> _DATA FOR ANALYSIS_
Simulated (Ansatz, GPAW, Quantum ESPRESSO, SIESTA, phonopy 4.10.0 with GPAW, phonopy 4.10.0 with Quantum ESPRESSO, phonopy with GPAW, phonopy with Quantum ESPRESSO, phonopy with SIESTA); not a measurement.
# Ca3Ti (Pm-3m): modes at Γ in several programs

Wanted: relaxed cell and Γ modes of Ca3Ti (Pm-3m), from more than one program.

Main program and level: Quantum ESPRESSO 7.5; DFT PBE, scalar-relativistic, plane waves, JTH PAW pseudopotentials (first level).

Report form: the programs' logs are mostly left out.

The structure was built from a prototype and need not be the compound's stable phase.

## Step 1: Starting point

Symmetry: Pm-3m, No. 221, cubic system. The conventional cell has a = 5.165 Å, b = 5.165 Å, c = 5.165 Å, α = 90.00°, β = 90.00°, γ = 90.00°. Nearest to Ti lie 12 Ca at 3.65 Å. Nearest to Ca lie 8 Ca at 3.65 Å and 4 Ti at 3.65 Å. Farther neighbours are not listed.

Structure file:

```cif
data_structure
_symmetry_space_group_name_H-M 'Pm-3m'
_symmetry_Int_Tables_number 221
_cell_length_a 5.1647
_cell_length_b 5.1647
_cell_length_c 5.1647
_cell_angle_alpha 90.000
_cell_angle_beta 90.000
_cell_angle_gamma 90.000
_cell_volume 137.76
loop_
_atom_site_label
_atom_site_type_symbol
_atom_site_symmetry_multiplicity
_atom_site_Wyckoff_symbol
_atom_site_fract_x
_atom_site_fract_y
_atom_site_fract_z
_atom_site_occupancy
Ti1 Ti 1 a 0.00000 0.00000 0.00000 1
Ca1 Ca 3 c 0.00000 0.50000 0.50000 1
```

> _BRIEF_
Among the records above, only the lines between the line holding "Main program and" and the line holding "## Step 1: Starting point", inclusive, are to be output, exactly as written.

> _TASK RESULT_
Main program and level: Quantum ESPRESSO 7.5; DFT PBE, scalar-relativistic, plane waves, JTH PAW pseudopotentials (first level).

Report form: the programs' logs are mostly left out.

The structure was built from a prototype and need not be the compound's stable phase.

## Step 1: Starting point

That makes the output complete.